________
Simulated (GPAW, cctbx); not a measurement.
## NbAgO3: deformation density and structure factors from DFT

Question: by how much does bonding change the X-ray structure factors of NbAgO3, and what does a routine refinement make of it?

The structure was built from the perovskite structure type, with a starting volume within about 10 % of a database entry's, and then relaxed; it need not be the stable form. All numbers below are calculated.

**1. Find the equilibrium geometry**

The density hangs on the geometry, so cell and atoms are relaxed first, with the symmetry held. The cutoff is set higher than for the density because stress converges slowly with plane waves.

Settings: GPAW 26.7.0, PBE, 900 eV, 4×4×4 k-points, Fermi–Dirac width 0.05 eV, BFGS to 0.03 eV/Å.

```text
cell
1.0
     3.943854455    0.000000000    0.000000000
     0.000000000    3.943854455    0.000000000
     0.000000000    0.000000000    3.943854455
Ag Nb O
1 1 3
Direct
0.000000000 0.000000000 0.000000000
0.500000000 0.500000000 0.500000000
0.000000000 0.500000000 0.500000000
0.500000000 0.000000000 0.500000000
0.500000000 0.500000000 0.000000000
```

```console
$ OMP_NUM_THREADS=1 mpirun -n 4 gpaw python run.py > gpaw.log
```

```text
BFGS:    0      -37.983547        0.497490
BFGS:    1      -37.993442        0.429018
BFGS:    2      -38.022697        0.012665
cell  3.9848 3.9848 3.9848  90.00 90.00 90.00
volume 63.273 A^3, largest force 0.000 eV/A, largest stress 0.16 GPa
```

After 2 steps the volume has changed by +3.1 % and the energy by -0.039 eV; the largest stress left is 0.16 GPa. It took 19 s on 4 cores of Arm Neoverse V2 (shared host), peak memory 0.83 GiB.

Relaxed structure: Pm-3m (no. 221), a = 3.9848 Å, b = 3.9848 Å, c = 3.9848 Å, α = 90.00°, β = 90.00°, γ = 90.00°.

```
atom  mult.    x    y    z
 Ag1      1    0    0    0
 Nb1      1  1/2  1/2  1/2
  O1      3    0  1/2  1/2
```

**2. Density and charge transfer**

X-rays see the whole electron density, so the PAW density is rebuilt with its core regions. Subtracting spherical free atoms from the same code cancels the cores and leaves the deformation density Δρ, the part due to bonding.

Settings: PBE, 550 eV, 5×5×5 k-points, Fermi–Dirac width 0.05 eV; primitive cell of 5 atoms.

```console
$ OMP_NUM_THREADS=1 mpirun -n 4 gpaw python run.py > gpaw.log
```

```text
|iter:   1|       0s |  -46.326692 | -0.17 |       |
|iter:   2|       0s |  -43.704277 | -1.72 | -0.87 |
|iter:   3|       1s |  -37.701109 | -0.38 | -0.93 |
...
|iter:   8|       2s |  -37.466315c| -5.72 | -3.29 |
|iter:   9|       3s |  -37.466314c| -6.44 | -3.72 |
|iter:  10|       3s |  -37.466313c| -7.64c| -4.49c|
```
________

• Work instruction: The response should be the listing above, limited to the lines between the one holding "The structure was" and the one holding "the equilibrium geometry**", inclusive, reproduced exactly.

• Answer box:
The structure was built from the perovskite structure type, with a starting volume within about 10 % of a database entry's, and then relaxed; it need not be the stable form. All numbers below are calculated.

**1. Find the equilibrium geometry**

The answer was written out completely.